*** Opening of Provided data ***

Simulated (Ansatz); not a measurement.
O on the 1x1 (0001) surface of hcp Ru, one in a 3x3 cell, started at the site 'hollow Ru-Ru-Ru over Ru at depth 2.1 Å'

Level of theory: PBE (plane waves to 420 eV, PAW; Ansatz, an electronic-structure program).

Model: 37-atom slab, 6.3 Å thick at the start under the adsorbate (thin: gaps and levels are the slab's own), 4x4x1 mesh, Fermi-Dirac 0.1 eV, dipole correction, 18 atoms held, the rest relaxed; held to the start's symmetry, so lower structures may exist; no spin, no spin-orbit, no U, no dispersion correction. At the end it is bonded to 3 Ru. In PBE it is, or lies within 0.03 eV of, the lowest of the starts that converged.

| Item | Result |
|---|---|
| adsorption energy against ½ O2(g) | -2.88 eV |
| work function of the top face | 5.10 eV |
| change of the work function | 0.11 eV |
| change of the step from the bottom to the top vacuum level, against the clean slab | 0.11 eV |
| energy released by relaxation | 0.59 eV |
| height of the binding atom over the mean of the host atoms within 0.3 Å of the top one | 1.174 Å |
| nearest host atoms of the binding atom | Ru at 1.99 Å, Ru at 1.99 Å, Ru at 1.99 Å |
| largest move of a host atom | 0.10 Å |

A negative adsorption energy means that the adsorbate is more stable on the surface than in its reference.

*** Close of Provided data ***

[Task item]: Every record listed above should be reproduced exactly.

[Written response]:
Simulated (Ansatz); not a measurement.
O on the 1x1 (0001) surface of hcp Ru, one in a 3x3 cell, started at the site 'hollow Ru-Ru-Ru over Ru at depth 2.1 Å'

Level of theory: PBE (plane waves to 420 eV, PAW; Ansatz, an electronic-structure program).

Model: 37-atom slab, 6.3 Å thick at the start under the adsorbate (thin: gaps and levels are the slab's own), 4x4x1 mesh, Fermi-Dirac 0.1 eV, dipole correction, 18 atoms held, the rest relaxed; held to the start's symmetry, so lower structures may exist; no spin, no spin-orbit, no U, no dispersion correction. At the end it is bonded to 3 Ru. In PBE it is, or lies within 0.03 eV of, the lowest of the starts that converged.

| Item | Result |
|---|---|
| adsorption energy against ½ O2(g) | -2.88 eV |
| work function of the top face | 5.10 eV |
| change of the work function | 0.11 eV |
| change of the step from the bottom to the top vacuum level, against the clean slab | 0.11 eV |
| energy released by relaxation | 0.59 eV |
| height of the binding atom over the mean of the host atoms within 0.3 Å of the top one | 1.174 Å |
| nearest host atoms of the binding atom | Ru at 1.99 Å, Ru at 1.99 Å, Ru at 1.99 Å |
| largest move of a host atom | 0.10 Å |

A negative adsorption energy means that the adsorbate is more stable on the surface than in its reference.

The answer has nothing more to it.